____________________

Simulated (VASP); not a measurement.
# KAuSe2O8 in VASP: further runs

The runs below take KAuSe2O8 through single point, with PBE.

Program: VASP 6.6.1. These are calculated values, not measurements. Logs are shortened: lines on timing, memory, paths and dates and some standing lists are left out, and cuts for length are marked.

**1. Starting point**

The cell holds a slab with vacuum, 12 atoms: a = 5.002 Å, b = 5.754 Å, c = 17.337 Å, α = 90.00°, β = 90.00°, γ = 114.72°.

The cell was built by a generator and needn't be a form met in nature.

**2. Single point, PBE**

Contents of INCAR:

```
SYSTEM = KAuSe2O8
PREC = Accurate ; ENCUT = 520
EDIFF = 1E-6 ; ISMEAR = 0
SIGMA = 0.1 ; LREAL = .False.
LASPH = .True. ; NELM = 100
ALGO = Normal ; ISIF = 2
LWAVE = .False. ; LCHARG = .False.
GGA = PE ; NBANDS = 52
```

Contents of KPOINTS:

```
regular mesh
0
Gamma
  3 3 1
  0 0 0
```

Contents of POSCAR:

____________________

_Assigned task_
Exactly repeat the lines above, from the opening line through the one with "The runs below", and include nothing else.

_Written answer_
Simulated (VASP); not a measurement.
# KAuSe2O8 in VASP: further runs

The runs below take KAuSe2O8 through single point, with PBE.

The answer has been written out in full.